* _Work task_
Some entries follow. Reproduce exactly the lines starting at the one with "Calculation: PBE GGA, VASP's" and stopping after the one with "the tightest run?".

Exercise data Start Marker

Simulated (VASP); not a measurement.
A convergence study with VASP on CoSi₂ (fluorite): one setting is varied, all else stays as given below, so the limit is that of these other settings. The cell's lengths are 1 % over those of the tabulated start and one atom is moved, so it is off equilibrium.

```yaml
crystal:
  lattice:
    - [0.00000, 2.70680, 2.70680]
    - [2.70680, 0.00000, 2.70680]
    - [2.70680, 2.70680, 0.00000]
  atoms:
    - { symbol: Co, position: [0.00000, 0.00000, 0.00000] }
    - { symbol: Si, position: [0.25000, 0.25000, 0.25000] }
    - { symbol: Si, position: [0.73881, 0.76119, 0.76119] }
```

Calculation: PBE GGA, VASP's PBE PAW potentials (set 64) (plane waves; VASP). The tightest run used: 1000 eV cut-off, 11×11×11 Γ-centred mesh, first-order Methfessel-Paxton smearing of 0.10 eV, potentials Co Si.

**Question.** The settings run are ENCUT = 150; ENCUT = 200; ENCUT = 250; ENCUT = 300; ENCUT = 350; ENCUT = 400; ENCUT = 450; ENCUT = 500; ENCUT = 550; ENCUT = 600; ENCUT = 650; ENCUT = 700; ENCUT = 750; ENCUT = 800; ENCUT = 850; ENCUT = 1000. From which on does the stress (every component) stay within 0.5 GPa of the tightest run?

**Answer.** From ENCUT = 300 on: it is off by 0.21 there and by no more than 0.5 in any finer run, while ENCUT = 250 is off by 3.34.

Exercise data End Marker

* _Written response_
Calculation: PBE GGA, VASP's PBE PAW potentials (set 64) (plane waves; VASP). The tightest run used: 1000 eV cut-off, 11×11×11 Γ-centred mesh, first-order Methfessel-Paxton smearing of 0.10 eV, potentials Co Si.

**Question.** The settings run are ENCUT = 150; ENCUT = 200; ENCUT = 250; ENCUT = 300; ENCUT = 350; ENCUT = 400; ENCUT = 450; ENCUT = 500; ENCUT = 550; ENCUT = 600; ENCUT = 650; ENCUT = 700; ENCUT = 750; ENCUT = 800; ENCUT = 850; ENCUT = 1000. From which on does the stress (every component) stay within 0.5 GPa of the tightest run?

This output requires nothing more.